- REQUIRED ACTION -
Reproduce the listing below without any change.

>>>>>

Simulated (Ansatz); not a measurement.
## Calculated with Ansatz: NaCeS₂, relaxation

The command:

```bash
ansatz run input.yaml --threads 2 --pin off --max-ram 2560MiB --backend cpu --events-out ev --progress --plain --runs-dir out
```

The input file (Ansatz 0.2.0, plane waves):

<<<<<

- EXERCISE ANSWER -
Simulated (Ansatz); not a measurement.
## Calculated with Ansatz: NaCeS₂, relaxation

The command:

```bash
ansatz run input.yaml --threads 2 --pin off --max-ram 2560MiB --backend cpu --events-out ev --progress --plain --runs-dir out
```

The input file (Ansatz 0.2.0, plane waves):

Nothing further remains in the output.